* _Assignment_:
Type out all the records once more, exactly.

● ● ●

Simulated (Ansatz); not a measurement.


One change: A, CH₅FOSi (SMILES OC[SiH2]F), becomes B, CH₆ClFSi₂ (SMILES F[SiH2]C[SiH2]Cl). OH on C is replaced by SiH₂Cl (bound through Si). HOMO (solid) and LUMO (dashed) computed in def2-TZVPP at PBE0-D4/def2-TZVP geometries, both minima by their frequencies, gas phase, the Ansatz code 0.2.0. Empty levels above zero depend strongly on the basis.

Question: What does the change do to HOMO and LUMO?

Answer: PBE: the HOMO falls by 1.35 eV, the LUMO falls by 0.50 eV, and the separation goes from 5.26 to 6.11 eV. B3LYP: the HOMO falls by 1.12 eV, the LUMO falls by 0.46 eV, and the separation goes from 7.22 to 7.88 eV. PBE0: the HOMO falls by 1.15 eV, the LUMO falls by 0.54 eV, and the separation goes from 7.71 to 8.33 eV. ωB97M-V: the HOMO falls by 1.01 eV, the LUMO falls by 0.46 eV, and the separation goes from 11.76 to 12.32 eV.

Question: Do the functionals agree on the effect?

● ● ●

* _Worked solution_:
Simulated (Ansatz); not a measurement.


One change: A, CH₅FOSi (SMILES OC[SiH2]F), becomes B, CH₆ClFSi₂ (SMILES F[SiH2]C[SiH2]Cl). OH on C is replaced by SiH₂Cl (bound through Si). HOMO (solid) and LUMO (dashed) computed in def2-TZVPP at PBE0-D4/def2-TZVP geometries, both minima by their frequencies, gas phase, the Ansatz code 0.2.0. Empty levels above zero depend strongly on the basis.

Question: What does the change do to HOMO and LUMO?

Answer: PBE: the HOMO falls by 1.35 eV, the LUMO falls by 0.50 eV, and the separation goes from 5.26 to 6.11 eV. B3LYP: the HOMO falls by 1.12 eV, the LUMO falls by 0.46 eV, and the separation goes from 7.22 to 7.88 eV. PBE0: the HOMO falls by 1.15 eV, the LUMO falls by 0.54 eV, and the separation goes from 7.71 to 8.33 eV. ωB97M-V: the HOMO falls by 1.01 eV, the LUMO falls by 0.46 eV, and the separation goes from 11.76 to 12.32 eV.

Question: Do the functionals agree on the effect?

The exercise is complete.